-- WORK TASK --
Among the lines below, take the one holding "A freely propagating, adiabatic, planar", the one holding "Computed with Cantera", and all lines between them. Set them down exactly.

-- INFORMATION PROVIDED --
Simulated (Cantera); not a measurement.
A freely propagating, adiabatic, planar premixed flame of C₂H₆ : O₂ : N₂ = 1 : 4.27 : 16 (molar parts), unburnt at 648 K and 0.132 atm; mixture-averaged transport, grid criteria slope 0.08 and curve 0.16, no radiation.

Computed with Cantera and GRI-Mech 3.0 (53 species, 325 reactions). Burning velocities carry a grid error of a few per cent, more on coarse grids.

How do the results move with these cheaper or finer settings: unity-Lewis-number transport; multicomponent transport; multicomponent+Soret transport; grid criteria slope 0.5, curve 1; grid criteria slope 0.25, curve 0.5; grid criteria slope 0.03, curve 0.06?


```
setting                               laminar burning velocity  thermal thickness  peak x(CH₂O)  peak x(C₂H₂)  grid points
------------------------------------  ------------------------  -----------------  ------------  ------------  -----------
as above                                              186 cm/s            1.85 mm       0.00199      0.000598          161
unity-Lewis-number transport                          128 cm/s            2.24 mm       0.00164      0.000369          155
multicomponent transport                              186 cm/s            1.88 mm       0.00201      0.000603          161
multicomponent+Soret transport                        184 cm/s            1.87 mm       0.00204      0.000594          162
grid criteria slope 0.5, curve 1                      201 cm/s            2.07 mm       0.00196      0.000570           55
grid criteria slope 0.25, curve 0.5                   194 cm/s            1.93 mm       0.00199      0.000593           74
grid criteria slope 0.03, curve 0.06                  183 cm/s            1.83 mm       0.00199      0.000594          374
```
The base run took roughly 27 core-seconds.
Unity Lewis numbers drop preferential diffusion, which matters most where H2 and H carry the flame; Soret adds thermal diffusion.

-- RESPONSE BOX --
A freely propagating, adiabatic, planar premixed flame of C₂H₆ : O₂ : N₂ = 1 : 4.27 : 16 (molar parts), unburnt at 648 K and 0.132 atm; mixture-averaged transport, grid criteria slope 0.08 and curve 0.16, no radiation.

Computed with Cantera and GRI-Mech 3.0 (53 species, 325 reactions). Burning velocities carry a grid error of a few per cent, more on coarse grids.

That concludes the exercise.